## Excerpted data
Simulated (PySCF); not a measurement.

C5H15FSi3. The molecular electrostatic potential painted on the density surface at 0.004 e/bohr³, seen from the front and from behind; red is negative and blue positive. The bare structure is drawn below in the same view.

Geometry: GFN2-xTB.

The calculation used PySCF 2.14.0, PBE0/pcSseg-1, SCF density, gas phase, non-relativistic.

## Assigned task
Every record must appear in the answer exactly as it does above.

## Answer area
Simulated (PySCF); not a measurement.

C5H15FSi3. The molecular electrostatic potential painted on the density surface at 0.004 e/bohr³, seen from the front and from behind; red is negative and blue positive. The bare structure is drawn below in the same view.

Geometry: GFN2-xTB.

The calculation used PySCF 2.14.0, PBE0/pcSseg-1, SCF density, gas phase, non-relativistic.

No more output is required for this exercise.